• Record extracts:
=-=-=-=-=

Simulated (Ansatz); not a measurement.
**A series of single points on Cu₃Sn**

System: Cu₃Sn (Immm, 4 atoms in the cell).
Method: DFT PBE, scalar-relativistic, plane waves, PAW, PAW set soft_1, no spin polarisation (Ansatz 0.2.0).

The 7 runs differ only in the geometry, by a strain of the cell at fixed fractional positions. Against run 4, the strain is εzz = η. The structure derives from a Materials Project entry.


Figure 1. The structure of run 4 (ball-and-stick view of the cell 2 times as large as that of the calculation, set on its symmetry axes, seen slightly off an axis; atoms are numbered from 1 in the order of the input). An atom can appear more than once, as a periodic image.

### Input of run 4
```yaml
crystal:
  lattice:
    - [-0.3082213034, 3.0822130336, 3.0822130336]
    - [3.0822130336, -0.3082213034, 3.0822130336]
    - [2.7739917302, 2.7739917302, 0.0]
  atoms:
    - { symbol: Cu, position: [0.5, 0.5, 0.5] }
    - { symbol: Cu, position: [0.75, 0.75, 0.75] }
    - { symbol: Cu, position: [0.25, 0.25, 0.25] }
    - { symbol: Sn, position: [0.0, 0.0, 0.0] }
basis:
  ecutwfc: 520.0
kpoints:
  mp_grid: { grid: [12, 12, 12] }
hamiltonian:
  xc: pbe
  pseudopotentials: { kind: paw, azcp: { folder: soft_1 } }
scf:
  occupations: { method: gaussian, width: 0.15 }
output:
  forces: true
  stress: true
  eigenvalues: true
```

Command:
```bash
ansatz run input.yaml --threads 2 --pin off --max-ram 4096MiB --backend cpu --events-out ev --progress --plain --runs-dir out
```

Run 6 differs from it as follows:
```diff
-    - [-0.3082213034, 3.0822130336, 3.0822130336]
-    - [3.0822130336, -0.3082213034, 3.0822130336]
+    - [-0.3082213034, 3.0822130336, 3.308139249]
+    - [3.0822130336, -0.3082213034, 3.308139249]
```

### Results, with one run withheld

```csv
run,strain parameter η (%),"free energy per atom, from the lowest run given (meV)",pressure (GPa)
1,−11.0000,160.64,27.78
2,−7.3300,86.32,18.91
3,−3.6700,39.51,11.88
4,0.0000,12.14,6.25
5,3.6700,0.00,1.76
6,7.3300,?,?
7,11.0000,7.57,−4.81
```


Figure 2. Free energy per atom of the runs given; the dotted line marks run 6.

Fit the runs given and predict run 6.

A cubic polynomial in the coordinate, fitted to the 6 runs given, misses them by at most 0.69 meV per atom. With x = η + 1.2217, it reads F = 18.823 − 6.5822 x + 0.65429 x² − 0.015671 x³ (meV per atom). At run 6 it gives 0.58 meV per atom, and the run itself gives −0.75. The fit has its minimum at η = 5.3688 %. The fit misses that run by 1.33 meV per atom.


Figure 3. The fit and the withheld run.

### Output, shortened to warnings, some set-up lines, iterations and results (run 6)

=-=-=-=-=

If a line comes after the one with "Method: DFT PBE, scalar-relativistic, plane", leave it out; reproduce exactly every line of the material from the first up to and including that one.

Simulated (Ansatz); not a measurement.
**A series of single points on Cu₃Sn**

System: Cu₃Sn (Immm, 4 atoms in the cell).
Method: DFT PBE, scalar-relativistic, plane waves, PAW, PAW set soft_1, no spin polarisation (Ansatz 0.2.0).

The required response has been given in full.